■ EXTRACTED RECORDS ■
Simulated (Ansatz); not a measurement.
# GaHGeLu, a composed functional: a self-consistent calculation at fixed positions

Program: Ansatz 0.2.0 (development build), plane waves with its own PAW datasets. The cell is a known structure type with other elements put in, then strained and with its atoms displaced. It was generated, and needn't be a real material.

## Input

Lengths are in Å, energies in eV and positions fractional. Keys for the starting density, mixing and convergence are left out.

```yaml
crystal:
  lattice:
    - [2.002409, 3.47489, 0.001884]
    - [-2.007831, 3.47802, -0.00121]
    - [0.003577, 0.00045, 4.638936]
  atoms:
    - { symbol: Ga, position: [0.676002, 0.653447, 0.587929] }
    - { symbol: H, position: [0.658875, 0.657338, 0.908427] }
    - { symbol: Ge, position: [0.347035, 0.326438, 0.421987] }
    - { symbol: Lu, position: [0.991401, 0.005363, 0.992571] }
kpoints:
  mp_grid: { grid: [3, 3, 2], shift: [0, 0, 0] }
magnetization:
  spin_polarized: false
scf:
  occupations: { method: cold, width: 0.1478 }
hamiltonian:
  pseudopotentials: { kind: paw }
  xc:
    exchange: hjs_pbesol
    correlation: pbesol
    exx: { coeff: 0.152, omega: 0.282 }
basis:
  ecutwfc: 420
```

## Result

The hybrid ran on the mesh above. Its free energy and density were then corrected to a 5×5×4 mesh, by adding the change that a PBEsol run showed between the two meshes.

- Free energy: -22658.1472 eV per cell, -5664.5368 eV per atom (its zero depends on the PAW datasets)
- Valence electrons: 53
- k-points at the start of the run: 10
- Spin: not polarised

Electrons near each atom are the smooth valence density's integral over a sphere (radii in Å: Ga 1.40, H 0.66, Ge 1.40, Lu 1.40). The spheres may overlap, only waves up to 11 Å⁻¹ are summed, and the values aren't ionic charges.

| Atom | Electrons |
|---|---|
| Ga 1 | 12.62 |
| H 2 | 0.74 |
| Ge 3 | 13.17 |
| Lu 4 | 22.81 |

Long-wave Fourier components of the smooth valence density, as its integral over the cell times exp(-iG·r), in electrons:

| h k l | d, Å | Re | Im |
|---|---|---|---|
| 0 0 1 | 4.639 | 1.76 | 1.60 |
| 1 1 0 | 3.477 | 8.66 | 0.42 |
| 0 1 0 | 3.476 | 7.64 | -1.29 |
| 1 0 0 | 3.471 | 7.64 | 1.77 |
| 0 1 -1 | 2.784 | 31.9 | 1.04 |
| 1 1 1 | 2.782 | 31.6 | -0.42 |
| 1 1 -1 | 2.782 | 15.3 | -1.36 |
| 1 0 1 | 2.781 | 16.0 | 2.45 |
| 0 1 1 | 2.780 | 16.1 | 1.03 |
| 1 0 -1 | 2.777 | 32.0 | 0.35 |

■ TASK ITEM ■
Everything above from the line containing "- Free energy: -22658.1472" down to the line containing "4 | 22.81 |" should be copied exactly, both end lines included, and nothing else.

■ WRITTEN RESPONSE ■
- Free energy: -22658.1472 eV per cell, -5664.5368 eV per atom (its zero depends on the PAW datasets)
- Valence electrons: 53
- k-points at the start of the run: 10
- Spin: not polarised

Electrons near each atom are the smooth valence density's integral over a sphere (radii in Å: Ga 1.40, H 0.66, Ge 1.40, Lu 1.40). The spheres may overlap, only waves up to 11 Å⁻¹ are summed, and the values aren't ionic charges.

| Atom | Electrons |
|---|---|
| Ga 1 | 12.62 |
| H 2 | 0.74 |
| Ge 3 | 13.17 |
| Lu 4 | 22.81 |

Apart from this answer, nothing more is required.